__Task item__. Each line below from the one containing "- Valence electrons: 31" through the one containing "- k-points at the start of the run: 16" is to be given again exactly, and no line outside that span.

__Entries supplied__.
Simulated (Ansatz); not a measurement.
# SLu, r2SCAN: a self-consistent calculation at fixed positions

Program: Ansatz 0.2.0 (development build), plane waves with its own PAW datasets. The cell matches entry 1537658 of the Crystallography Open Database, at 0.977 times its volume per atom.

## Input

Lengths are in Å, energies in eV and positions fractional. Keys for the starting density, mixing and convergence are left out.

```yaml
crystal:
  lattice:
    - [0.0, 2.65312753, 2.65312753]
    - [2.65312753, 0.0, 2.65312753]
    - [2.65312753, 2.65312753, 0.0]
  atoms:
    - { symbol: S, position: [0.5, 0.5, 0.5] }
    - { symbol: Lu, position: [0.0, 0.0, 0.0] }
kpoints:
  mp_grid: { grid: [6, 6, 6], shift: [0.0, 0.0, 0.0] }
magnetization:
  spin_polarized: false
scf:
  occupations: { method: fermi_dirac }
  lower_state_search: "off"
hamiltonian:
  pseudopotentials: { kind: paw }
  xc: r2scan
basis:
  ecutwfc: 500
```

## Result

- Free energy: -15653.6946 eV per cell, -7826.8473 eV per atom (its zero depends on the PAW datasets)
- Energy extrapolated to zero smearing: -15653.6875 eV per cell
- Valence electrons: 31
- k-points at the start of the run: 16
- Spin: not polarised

__Your response__.
- Valence electrons: 31
- k-points at the start of the run: 16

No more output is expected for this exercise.